## Brief
Starting with the first line and ending with the one that holds "### Question", retype the entries exactly.

--------

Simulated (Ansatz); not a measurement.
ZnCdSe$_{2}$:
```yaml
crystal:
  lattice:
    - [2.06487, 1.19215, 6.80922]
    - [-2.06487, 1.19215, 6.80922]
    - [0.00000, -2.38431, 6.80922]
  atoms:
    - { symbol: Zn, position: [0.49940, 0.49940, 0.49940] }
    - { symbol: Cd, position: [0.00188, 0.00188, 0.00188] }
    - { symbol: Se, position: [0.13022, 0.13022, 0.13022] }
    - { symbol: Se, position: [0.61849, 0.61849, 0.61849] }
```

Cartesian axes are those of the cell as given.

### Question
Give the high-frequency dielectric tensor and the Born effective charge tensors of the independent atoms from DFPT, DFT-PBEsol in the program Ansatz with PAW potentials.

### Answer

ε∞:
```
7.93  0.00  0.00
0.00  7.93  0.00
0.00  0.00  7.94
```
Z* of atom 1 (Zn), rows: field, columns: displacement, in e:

--------

## Task response
Simulated (Ansatz); not a measurement.
ZnCdSe$_{2}$:
```yaml
crystal:
  lattice:
    - [2.06487, 1.19215, 6.80922]
    - [-2.06487, 1.19215, 6.80922]
    - [0.00000, -2.38431, 6.80922]
  atoms:
    - { symbol: Zn, position: [0.49940, 0.49940, 0.49940] }
    - { symbol: Cd, position: [0.00188, 0.00188, 0.00188] }
    - { symbol: Se, position: [0.13022, 0.13022, 0.13022] }
    - { symbol: Se, position: [0.61849, 0.61849, 0.61849] }
```

Cartesian axes are those of the cell as given.

### Question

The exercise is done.